* _WORK REQUEST_:
An exact copy of every entry is what's needed, so please transcribe them all.

[[ RECORDS SHOWN open ]]

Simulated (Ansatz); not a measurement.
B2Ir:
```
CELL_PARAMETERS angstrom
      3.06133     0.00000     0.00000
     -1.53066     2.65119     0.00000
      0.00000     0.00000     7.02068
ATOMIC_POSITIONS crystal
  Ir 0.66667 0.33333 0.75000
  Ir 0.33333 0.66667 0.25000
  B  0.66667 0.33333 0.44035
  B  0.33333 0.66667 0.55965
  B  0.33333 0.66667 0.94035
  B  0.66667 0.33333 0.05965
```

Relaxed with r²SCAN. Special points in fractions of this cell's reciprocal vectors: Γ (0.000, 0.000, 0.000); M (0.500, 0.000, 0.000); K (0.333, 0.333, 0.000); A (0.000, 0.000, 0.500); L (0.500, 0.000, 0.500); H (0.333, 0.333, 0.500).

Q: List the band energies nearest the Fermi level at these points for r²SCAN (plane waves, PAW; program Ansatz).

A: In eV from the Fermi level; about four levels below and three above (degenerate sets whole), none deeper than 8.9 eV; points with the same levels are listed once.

[[ RECORDS SHOWN closed ]]

* _RESPONSE AREA_:
Simulated (Ansatz); not a measurement.
B2Ir:
```
CELL_PARAMETERS angstrom
      3.06133     0.00000     0.00000
     -1.53066     2.65119     0.00000
      0.00000     0.00000     7.02068
ATOMIC_POSITIONS crystal
  Ir 0.66667 0.33333 0.75000
  Ir 0.33333 0.66667 0.25000
  B  0.66667 0.33333 0.44035
  B  0.33333 0.66667 0.55965
  B  0.33333 0.66667 0.94035
  B  0.66667 0.33333 0.05965
```

Relaxed with r²SCAN. Special points in fractions of this cell's reciprocal vectors: Γ (0.000, 0.000, 0.000); M (0.500, 0.000, 0.000); K (0.333, 0.333, 0.000); A (0.000, 0.000, 0.500); L (0.500, 0.000, 0.500); H (0.333, 0.333, 0.500).

Q: List the band energies nearest the Fermi level at these points for r²SCAN (plane waves, PAW; program Ansatz).

A: In eV from the Fermi level; about four levels below and three above (degenerate sets whole), none deeper than 8.9 eV; points with the same levels are listed once.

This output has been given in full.